REQUIREMENT> Restate all the data exactly, so that each line is the same as before.

[[ DATASET, beginning ]]
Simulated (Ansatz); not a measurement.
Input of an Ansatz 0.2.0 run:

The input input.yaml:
[[ DATASET, end ]]

RESPONSE BOX>
Simulated (Ansatz); not a measurement.
Input of an Ansatz 0.2.0 run:

The input input.yaml:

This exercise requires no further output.